(Activity): Would you please write out every record exactly?

──────────────────────────────
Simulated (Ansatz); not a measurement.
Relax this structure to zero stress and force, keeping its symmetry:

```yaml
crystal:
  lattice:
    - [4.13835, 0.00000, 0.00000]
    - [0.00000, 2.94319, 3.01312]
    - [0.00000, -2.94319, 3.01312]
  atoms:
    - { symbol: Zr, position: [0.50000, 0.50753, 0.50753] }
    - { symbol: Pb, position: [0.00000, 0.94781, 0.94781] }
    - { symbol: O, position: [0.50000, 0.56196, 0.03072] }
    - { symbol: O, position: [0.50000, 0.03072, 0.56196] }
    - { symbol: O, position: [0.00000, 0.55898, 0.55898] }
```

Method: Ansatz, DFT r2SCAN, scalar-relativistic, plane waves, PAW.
──────────────────────────────

(Written response):
Simulated (Ansatz); not a measurement.
Relax this structure to zero stress and force, keeping its symmetry:

```yaml
crystal:
  lattice:
    - [4.13835, 0.00000, 0.00000]
    - [0.00000, 2.94319, 3.01312]
    - [0.00000, -2.94319, 3.01312]
  atoms:
    - { symbol: Zr, position: [0.50000, 0.50753, 0.50753] }
    - { symbol: Pb, position: [0.00000, 0.94781, 0.94781] }
    - { symbol: O, position: [0.50000, 0.56196, 0.03072] }
    - { symbol: O, position: [0.50000, 0.03072, 0.56196] }
    - { symbol: O, position: [0.00000, 0.55898, 0.55898] }
```

Method: Ansatz, DFT r2SCAN, scalar-relativistic, plane waves, PAW.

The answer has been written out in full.